== Provided material ==

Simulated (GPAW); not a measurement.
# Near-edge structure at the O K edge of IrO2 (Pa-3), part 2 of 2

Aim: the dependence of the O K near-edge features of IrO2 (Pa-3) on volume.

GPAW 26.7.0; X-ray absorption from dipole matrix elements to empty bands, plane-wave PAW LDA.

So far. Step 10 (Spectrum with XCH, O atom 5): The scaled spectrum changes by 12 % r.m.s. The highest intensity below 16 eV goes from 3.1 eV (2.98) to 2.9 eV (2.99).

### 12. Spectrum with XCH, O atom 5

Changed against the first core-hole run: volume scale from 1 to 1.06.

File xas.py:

===

#### Work order:
From the entries above, write out only the lines starting at the line that holds "Aim: the dependence" and ending at the line that holds "Changed against the", keeping both and matching them exactly.

#### Task answer:
Aim: the dependence of the O K near-edge features of IrO2 (Pa-3) on volume.

GPAW 26.7.0; X-ray absorption from dipole matrix elements to empty bands, plane-wave PAW LDA.

So far. Step 10 (Spectrum with XCH, O atom 5): The scaled spectrum changes by 12 % r.m.s. The highest intensity below 16 eV goes from 3.1 eV (2.98) to 2.9 eV (2.99).

### 12. Spectrum with XCH, O atom 5

Changed against the first core-hole run: volume scale from 1 to 1.06.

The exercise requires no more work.